## INFORMATION SUPPLIED
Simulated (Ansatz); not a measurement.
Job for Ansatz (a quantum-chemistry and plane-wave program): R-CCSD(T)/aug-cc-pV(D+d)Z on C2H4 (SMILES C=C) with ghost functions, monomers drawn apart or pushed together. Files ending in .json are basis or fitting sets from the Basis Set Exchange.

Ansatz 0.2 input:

## ASSIGNED TASK
The entries above, copied exactly, form the whole answer.

## WRITTEN REPLY
Simulated (Ansatz); not a measurement.
Job for Ansatz (a quantum-chemistry and plane-wave program): R-CCSD(T)/aug-cc-pV(D+d)Z on C2H4 (SMILES C=C) with ghost functions, monomers drawn apart or pushed together. Files ending in .json are basis or fitting sets from the Basis Set Exchange.

Ansatz 0.2 input:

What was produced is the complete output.